Write out, please, the lines from the beginning of the material to the line with "# Ag2Re2S4, revPBE: a", including both ends and nothing else.

[EXTRACTED ENTRIES Boundary: Start]

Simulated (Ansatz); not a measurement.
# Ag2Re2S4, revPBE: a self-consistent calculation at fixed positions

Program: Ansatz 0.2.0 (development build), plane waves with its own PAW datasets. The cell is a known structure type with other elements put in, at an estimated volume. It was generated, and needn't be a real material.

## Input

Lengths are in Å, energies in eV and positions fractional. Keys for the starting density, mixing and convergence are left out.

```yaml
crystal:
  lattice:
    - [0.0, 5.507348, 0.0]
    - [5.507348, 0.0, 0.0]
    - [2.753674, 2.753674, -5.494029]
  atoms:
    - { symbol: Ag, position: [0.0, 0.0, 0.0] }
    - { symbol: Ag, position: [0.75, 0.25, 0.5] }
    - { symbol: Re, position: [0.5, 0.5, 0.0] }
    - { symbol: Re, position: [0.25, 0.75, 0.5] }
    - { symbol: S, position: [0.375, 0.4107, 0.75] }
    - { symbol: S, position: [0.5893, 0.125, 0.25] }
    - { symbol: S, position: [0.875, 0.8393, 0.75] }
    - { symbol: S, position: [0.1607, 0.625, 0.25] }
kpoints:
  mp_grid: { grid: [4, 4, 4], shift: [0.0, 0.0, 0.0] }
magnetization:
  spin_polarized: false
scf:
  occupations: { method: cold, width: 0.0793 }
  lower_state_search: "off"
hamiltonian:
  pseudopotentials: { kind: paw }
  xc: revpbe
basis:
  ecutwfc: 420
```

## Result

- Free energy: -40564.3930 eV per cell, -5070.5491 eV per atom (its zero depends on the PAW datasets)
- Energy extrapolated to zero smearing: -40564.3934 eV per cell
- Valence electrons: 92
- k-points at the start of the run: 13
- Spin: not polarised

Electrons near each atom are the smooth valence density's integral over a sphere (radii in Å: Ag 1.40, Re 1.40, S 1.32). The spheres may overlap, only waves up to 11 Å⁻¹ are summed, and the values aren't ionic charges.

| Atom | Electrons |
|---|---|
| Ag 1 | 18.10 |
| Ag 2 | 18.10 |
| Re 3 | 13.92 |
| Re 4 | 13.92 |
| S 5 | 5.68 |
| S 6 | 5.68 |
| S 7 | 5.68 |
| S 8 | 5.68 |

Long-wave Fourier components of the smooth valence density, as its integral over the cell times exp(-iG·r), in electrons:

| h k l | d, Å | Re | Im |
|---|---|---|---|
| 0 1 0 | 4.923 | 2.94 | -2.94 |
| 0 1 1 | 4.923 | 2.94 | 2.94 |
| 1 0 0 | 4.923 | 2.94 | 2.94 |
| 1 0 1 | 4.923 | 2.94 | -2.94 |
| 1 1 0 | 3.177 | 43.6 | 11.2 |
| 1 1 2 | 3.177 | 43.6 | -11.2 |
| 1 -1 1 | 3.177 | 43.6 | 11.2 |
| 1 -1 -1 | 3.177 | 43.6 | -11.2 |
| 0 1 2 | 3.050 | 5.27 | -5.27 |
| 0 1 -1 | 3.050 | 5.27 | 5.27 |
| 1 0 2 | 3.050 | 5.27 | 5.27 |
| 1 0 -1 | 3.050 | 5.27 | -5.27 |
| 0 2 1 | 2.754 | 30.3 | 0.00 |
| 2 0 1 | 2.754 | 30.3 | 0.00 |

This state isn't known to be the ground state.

[EXTRACTED ENTRIES Boundary: End]

● **TASK OUTPUT**
Simulated (Ansatz); not a measurement.
# Ag2Re2S4, revPBE: a self-consistent calculation at fixed positions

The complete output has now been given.